* Exercise
All of the entries must appear again exactly as written.

* Information given
================
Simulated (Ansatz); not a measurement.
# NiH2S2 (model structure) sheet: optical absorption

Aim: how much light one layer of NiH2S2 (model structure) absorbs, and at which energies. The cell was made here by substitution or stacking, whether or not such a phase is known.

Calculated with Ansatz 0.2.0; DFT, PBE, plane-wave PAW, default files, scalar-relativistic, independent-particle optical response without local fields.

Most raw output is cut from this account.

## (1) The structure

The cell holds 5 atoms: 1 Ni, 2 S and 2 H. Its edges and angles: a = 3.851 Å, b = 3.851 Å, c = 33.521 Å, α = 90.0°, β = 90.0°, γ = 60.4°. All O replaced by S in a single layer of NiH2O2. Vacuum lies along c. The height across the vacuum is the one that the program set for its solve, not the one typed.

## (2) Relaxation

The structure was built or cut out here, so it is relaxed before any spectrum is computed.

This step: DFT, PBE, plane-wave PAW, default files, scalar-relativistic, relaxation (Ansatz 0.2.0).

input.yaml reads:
================

* Exercise output
Simulated (Ansatz); not a measurement.
# NiH2S2 (model structure) sheet: optical absorption

Aim: how much light one layer of NiH2S2 (model structure) absorbs, and at which energies. The cell was made here by substitution or stacking, whether or not such a phase is known.

Calculated with Ansatz 0.2.0; DFT, PBE, plane-wave PAW, default files, scalar-relativistic, independent-particle optical response without local fields.

Most raw output is cut from this account.

## (1) The structure

The cell holds 5 atoms: 1 Ni, 2 S and 2 H. Its edges and angles: a = 3.851 Å, b = 3.851 Å, c = 33.521 Å, α = 90.0°, β = 90.0°, γ = 60.4°. All O replaced by S in a single layer of NiH2O2. Vacuum lies along c. The height across the vacuum is the one that the program set for its solve, not the one typed.

## (2) Relaxation

The structure was built or cut out here, so it is relaxed before any spectrum is computed.

This step: DFT, PBE, plane-wave PAW, default files, scalar-relativistic, relaxation (Ansatz 0.2.0).

input.yaml reads:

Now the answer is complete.